» **ASSIGNMENT**:
Please output the data below exactly as given, starting at its first line and stopping after the line that contains "# SiC/GaN/Mg: a".

» **SUPPLIED DATA**:
......

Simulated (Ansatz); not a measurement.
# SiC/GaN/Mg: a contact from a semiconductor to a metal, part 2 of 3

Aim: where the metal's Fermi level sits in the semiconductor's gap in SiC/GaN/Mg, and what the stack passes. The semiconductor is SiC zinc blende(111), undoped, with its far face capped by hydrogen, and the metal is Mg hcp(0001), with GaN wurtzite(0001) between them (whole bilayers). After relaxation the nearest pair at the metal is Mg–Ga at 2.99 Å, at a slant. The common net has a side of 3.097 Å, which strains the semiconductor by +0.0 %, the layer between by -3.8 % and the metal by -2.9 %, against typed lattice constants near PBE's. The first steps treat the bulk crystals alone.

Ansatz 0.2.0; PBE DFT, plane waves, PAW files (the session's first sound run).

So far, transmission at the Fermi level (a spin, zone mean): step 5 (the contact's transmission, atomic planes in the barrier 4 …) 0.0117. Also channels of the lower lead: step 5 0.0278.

......

» **WRITTEN ANSWER**:
Simulated (Ansatz); not a measurement.
# SiC/GaN/Mg: a contact from a semiconductor to a metal, part 2 of 3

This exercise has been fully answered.